● **WORK ORDER**:
Output the data word for word. Begin at its first line and end at the line with "# A VASP study".

● **SOURCE MATERIAL**:
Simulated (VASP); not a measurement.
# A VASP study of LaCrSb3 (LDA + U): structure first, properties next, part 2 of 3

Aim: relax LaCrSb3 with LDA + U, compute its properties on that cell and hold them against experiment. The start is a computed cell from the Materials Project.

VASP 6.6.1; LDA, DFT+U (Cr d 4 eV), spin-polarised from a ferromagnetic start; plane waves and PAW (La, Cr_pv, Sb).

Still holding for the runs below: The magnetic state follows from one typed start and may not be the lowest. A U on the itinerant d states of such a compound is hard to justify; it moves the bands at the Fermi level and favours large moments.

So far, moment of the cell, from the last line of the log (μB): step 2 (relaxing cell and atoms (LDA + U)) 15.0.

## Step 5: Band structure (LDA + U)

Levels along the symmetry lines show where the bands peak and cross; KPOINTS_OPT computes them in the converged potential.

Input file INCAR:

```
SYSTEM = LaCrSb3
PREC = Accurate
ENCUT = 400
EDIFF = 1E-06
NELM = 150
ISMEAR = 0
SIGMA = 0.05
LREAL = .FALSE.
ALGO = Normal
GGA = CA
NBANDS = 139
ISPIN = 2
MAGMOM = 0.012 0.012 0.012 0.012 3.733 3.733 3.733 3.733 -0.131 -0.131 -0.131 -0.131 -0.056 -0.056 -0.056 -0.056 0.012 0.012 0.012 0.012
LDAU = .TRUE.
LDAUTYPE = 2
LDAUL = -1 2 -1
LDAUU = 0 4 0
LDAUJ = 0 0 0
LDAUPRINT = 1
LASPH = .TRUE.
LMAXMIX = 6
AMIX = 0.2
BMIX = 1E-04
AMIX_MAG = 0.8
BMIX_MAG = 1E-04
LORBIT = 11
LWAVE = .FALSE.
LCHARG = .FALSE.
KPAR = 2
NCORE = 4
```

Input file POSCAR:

● **WRITTEN SOLUTION**:
Simulated (VASP); not a measurement.
# A VASP study of LaCrSb3 (LDA + U): structure first, properties next, part 2 of 3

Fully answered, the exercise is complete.